(RECORDS SUPPLIED)

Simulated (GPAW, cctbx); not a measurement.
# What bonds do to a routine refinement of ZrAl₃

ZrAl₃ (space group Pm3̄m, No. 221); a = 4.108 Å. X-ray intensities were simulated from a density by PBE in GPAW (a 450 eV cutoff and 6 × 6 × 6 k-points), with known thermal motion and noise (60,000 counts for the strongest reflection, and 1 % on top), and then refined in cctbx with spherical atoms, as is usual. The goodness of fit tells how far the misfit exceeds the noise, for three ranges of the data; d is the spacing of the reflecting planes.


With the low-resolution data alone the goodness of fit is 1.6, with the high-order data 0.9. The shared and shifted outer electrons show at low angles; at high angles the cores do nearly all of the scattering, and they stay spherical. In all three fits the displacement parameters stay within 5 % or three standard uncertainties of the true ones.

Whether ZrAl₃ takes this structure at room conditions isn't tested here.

(End RECORDS SUPPLIED)

▶ _EXERCISE_
Return the listing in full, exactly.

▶ _TASK RESPONSE_
Simulated (GPAW, cctbx); not a measurement.
# What bonds do to a routine refinement of ZrAl₃

ZrAl₃ (space group Pm3̄m, No. 221); a = 4.108 Å. X-ray intensities were simulated from a density by PBE in GPAW (a 450 eV cutoff and 6 × 6 × 6 k-points), with known thermal motion and noise (60,000 counts for the strongest reflection, and 1 % on top), and then refined in cctbx with spherical atoms, as is usual. The goodness of fit tells how far the misfit exceeds the noise, for three ranges of the data; d is the spacing of the reflecting planes.


With the low-resolution data alone the goodness of fit is 1.6, with the high-order data 0.9. The shared and shifted outer electrons show at low angles; at high angles the cores do nearly all of the scattering, and they stay spherical. In all three fits the displacement parameters stay within 5 % or three standard uncertainties of the true ones.

Whether ZrAl₃ takes this structure at room conditions isn't tested here.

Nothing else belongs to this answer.